• **TASK ITEM**
From the first line of the records down to the one that holds "Atoms carry their", transcribe each line exactly and add nothing.

• **DATA RECORDS**
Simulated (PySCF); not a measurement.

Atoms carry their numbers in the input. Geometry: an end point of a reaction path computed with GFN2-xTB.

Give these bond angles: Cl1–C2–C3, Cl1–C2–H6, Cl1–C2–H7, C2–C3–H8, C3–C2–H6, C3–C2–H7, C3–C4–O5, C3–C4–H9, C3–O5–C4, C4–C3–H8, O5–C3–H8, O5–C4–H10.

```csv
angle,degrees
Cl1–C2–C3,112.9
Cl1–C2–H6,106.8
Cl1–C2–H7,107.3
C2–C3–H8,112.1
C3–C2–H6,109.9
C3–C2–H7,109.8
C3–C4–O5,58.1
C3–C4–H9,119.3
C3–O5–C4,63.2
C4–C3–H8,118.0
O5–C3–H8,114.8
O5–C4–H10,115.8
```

• **WRITTEN SOLUTION**
Simulated (PySCF); not a measurement.

Atoms carry their numbers in the input. Geometry: an end point of a reaction path computed with GFN2-xTB.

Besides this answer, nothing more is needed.